┄┄┄┄┄┄┄┄┄┄┄┄┄┄┄┄┄┄┄┄
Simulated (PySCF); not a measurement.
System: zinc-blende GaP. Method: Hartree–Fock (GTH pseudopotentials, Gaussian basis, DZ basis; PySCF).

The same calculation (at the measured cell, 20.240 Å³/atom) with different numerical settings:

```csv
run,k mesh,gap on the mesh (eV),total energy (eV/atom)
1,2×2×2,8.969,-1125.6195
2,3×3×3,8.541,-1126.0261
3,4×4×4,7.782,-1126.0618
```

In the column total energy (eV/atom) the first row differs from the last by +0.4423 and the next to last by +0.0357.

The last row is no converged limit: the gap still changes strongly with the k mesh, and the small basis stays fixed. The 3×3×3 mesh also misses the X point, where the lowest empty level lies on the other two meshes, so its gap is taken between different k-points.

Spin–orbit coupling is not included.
┄┄┄┄┄┄┄┄┄┄┄┄┄┄┄┄┄┄┄┄

Required action:
Transcribe the listing in full, keeping every line exact.

Task response:
Simulated (PySCF); not a measurement.
System: zinc-blende GaP. Method: Hartree–Fock (GTH pseudopotentials, Gaussian basis, DZ basis; PySCF).

The same calculation (at the measured cell, 20.240 Å³/atom) with different numerical settings:

```csv
run,k mesh,gap on the mesh (eV),total energy (eV/atom)
1,2×2×2,8.969,-1125.6195
2,3×3×3,8.541,-1126.0261
3,4×4×4,7.782,-1126.0618
```

In the column total energy (eV/atom) the first row differs from the last by +0.4423 and the next to last by +0.0357.

The last row is no converged limit: the gap still changes strongly with the k mesh, and the small basis stays fixed. The 3×3×3 mesh also misses the X point, where the lowest empty level lies on the other two meshes, so its gap is taken between different k-points.

Spin–orbit coupling is not included.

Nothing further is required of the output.